========================================
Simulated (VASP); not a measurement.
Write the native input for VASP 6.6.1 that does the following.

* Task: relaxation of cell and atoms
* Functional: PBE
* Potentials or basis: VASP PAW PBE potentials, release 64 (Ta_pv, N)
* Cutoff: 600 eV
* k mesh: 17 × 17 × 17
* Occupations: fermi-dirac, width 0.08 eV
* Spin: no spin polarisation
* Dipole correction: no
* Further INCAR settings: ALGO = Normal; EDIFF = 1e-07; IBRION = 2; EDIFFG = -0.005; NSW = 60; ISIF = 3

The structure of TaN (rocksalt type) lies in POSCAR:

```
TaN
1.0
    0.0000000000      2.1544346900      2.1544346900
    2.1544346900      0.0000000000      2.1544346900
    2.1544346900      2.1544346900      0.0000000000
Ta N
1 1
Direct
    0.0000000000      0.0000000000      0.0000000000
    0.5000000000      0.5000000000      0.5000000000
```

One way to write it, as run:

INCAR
========================================

TASK ITEM
Transcribe the opening lines of the listing exactly, please. Stop after the line that contains "One way to write".

TASK RESULT
Simulated (VASP); not a measurement.
Write the native input for VASP 6.6.1 that does the following.

* Task: relaxation of cell and atoms
* Functional: PBE
* Potentials or basis: VASP PAW PBE potentials, release 64 (Ta_pv, N)
* Cutoff: 600 eV
* k mesh: 17 × 17 × 17
* Occupations: fermi-dirac, width 0.08 eV
* Spin: no spin polarisation
* Dipole correction: no
* Further INCAR settings: ALGO = Normal; EDIFF = 1e-07; IBRION = 2; EDIFFG = -0.005; NSW = 60; ISIF = 3

The structure of TaN (rocksalt type) lies in POSCAR:

```
TaN
1.0
    0.0000000000      2.1544346900      2.1544346900
    2.1544346900      0.0000000000      2.1544346900
    2.1544346900      2.1544346900      0.0000000000
Ta N
1 1
Direct
    0.0000000000      0.0000000000      0.0000000000
    0.5000000000      0.5000000000      0.5000000000
```

One way to write it, as run:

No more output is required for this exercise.